Activity |
Locate the line that contains "Main program and" in the entries below, then repeat it and every following line through the line that contains "## Step 1: Starting point", exactly, and no others.

#####

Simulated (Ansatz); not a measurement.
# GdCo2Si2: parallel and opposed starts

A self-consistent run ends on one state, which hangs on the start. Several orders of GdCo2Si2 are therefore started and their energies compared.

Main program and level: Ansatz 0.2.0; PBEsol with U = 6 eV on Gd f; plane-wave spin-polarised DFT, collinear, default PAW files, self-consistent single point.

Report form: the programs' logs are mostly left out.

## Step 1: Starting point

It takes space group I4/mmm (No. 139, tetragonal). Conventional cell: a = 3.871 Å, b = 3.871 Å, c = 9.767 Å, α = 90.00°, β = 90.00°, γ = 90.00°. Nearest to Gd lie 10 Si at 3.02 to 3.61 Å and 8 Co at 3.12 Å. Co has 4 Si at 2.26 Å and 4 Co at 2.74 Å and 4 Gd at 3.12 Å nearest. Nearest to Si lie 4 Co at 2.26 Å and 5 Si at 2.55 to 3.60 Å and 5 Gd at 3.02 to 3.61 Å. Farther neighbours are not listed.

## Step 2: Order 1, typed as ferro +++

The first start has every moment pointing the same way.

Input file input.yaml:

#####

Exercise response |
Main program and level: Ansatz 0.2.0; PBEsol with U = 6 eV on Gd f; plane-wave spin-polarised DFT, collinear, default PAW files, self-consistent single point.

Report form: the programs' logs are mostly left out.

## Step 1: Starting point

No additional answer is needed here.